+++++
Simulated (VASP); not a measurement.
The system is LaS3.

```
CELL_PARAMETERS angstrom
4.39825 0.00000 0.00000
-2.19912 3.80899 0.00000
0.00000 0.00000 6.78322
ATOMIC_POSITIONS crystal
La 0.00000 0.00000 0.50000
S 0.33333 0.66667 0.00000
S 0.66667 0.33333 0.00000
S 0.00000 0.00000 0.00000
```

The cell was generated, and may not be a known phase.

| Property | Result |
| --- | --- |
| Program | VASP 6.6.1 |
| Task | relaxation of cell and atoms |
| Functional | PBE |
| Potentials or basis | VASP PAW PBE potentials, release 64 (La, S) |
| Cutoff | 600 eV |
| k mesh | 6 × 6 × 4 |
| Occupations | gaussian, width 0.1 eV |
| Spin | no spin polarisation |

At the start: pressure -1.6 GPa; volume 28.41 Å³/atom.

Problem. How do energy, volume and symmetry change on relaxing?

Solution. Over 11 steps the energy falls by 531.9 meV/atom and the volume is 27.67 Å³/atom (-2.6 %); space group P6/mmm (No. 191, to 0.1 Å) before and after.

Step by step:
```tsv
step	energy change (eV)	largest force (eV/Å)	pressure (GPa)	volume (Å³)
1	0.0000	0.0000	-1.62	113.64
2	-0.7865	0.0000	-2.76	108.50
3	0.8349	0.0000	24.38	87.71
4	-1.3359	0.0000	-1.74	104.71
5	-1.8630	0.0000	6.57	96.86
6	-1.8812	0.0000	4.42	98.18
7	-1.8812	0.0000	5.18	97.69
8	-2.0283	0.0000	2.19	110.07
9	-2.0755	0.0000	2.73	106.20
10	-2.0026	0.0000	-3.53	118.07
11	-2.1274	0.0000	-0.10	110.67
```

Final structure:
+++++

ACTIVITY: Exact reproduction of all the material is needed.

TASK SOLUTION:
Simulated (VASP); not a measurement.
The system is LaS3.

```
CELL_PARAMETERS angstrom
4.39825 0.00000 0.00000
-2.19912 3.80899 0.00000
0.00000 0.00000 6.78322
ATOMIC_POSITIONS crystal
La 0.00000 0.00000 0.50000
S 0.33333 0.66667 0.00000
S 0.66667 0.33333 0.00000
S 0.00000 0.00000 0.00000
```

The cell was generated, and may not be a known phase.

| Property | Result |
| --- | --- |
| Program | VASP 6.6.1 |
| Task | relaxation of cell and atoms |
| Functional | PBE |
| Potentials or basis | VASP PAW PBE potentials, release 64 (La, S) |
| Cutoff | 600 eV |
| k mesh | 6 × 6 × 4 |
| Occupations | gaussian, width 0.1 eV |
| Spin | no spin polarisation |

At the start: pressure -1.6 GPa; volume 28.41 Å³/atom.

Problem. How do energy, volume and symmetry change on relaxing?

Solution. Over 11 steps the energy falls by 531.9 meV/atom and the volume is 27.67 Å³/atom (-2.6 %); space group P6/mmm (No. 191, to 0.1 Å) before and after.

Step by step:
```tsv
step	energy change (eV)	largest force (eV/Å)	pressure (GPa)	volume (Å³)
1	0.0000	0.0000	-1.62	113.64
2	-0.7865	0.0000	-2.76	108.50
3	0.8349	0.0000	24.38	87.71
4	-1.3359	0.0000	-1.74	104.71
5	-1.8630	0.0000	6.57	96.86
6	-1.8812	0.0000	4.42	98.18
7	-1.8812	0.0000	5.18	97.69
8	-2.0283	0.0000	2.19	110.07
9	-2.0755	0.0000	2.73	106.20
10	-2.0026	0.0000	-3.53	118.07
11	-2.1274	0.0000	-0.10	110.67
```

Final structure:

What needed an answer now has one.